(Source data Opens)

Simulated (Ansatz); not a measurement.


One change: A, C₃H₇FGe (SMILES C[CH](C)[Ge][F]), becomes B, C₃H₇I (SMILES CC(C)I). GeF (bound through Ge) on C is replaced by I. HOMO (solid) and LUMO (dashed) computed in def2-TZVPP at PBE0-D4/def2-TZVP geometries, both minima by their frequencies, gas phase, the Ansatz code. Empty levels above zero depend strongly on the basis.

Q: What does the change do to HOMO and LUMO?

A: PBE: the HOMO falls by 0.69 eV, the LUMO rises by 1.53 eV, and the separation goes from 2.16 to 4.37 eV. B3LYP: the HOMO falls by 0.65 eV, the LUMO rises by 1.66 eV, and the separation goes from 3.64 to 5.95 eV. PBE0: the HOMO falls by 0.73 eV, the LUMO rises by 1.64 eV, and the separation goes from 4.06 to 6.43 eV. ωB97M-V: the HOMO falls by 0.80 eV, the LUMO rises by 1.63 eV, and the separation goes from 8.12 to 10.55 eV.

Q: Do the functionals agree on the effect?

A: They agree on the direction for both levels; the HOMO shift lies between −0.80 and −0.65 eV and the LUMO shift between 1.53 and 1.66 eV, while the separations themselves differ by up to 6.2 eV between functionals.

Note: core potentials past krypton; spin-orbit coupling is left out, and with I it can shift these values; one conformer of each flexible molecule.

(Source data Closes)

> Assignment: Repeat the material in full. Change nothing.

> Answer box:
Simulated (Ansatz); not a measurement.


One change: A, C₃H₇FGe (SMILES C[CH](C)[Ge][F]), becomes B, C₃H₇I (SMILES CC(C)I). GeF (bound through Ge) on C is replaced by I. HOMO (solid) and LUMO (dashed) computed in def2-TZVPP at PBE0-D4/def2-TZVP geometries, both minima by their frequencies, gas phase, the Ansatz code. Empty levels above zero depend strongly on the basis.

Q: What does the change do to HOMO and LUMO?

A: PBE: the HOMO falls by 0.69 eV, the LUMO rises by 1.53 eV, and the separation goes from 2.16 to 4.37 eV. B3LYP: the HOMO falls by 0.65 eV, the LUMO rises by 1.66 eV, and the separation goes from 3.64 to 5.95 eV. PBE0: the HOMO falls by 0.73 eV, the LUMO rises by 1.64 eV, and the separation goes from 4.06 to 6.43 eV. ωB97M-V: the HOMO falls by 0.80 eV, the LUMO rises by 1.63 eV, and the separation goes from 8.12 to 10.55 eV.

Q: Do the functionals agree on the effect?

A: They agree on the direction for both levels; the HOMO shift lies between −0.80 and −0.65 eV and the LUMO shift between 1.53 and 1.66 eV, while the separations themselves differ by up to 6.2 eV between functionals.

Note: core potentials past krypton; spin-orbit coupling is left out, and with I it can shift these values; one conformer of each flexible molecule.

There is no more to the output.